* Required action
Restate, word for word, the lines from the opening line of the data through the line containing "The pressure is its mean diagonal, 1.90 GPa.", both included, and nothing else.

* Supplied information
-------

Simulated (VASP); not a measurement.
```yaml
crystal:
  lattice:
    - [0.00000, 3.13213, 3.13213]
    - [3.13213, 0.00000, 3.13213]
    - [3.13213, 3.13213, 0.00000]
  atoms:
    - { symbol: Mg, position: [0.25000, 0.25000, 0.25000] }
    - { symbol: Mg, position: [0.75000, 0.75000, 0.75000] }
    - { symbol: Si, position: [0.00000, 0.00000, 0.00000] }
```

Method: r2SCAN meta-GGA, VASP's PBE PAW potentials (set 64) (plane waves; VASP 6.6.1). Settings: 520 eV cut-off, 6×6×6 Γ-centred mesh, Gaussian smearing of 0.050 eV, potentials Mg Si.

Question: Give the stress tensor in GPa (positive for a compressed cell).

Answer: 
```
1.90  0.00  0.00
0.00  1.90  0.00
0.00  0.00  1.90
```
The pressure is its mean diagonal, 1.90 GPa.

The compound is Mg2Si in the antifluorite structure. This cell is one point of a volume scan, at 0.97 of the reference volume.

-------

* Expected answer
Simulated (VASP); not a measurement.
```yaml
crystal:
  lattice:
    - [0.00000, 3.13213, 3.13213]
    - [3.13213, 0.00000, 3.13213]
    - [3.13213, 3.13213, 0.00000]
  atoms:
    - { symbol: Mg, position: [0.25000, 0.25000, 0.25000] }
    - { symbol: Mg, position: [0.75000, 0.75000, 0.75000] }
    - { symbol: Si, position: [0.00000, 0.00000, 0.00000] }
```

Method: r2SCAN meta-GGA, VASP's PBE PAW potentials (set 64) (plane waves; VASP 6.6.1). Settings: 520 eV cut-off, 6×6×6 Γ-centred mesh, Gaussian smearing of 0.050 eV, potentials Mg Si.

Question: Give the stress tensor in GPa (positive for a compressed cell).

Answer: 
```
1.90  0.00  0.00
0.00  1.90  0.00
0.00  0.00  1.90
```
The pressure is its mean diagonal, 1.90 GPa.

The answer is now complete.